EXERCISE: Word for word, reproduce each of the entries.

DATASET RECORDS:
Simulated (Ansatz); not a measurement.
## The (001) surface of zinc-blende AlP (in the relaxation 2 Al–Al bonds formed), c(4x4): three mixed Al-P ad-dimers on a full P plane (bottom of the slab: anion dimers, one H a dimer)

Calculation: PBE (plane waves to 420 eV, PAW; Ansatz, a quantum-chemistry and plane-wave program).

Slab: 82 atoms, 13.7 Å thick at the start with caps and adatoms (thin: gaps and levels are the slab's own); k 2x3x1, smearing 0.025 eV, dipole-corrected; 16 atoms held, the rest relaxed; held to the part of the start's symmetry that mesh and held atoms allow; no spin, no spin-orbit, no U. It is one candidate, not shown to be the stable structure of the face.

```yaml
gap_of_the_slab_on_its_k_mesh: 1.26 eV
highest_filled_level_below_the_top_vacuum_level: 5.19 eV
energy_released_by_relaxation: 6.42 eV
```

WRITTEN RESPONSE:
Simulated (Ansatz); not a measurement.
## The (001) surface of zinc-blende AlP (in the relaxation 2 Al–Al bonds formed), c(4x4): three mixed Al-P ad-dimers on a full P plane (bottom of the slab: anion dimers, one H a dimer)

Calculation: PBE (plane waves to 420 eV, PAW; Ansatz, a quantum-chemistry and plane-wave program).

Slab: 82 atoms, 13.7 Å thick at the start with caps and adatoms (thin: gaps and levels are the slab's own); k 2x3x1, smearing 0.025 eV, dipole-corrected; 16 atoms held, the rest relaxed; held to the part of the start's symmetry that mesh and held atoms allow; no spin, no spin-orbit, no U. It is one candidate, not shown to be the stable structure of the face.

```yaml
gap_of_the_slab_on_its_k_mesh: 1.26 eV
highest_filled_level_below_the_top_vacuum_level: 5.19 eV
energy_released_by_relaxation: 6.42 eV
```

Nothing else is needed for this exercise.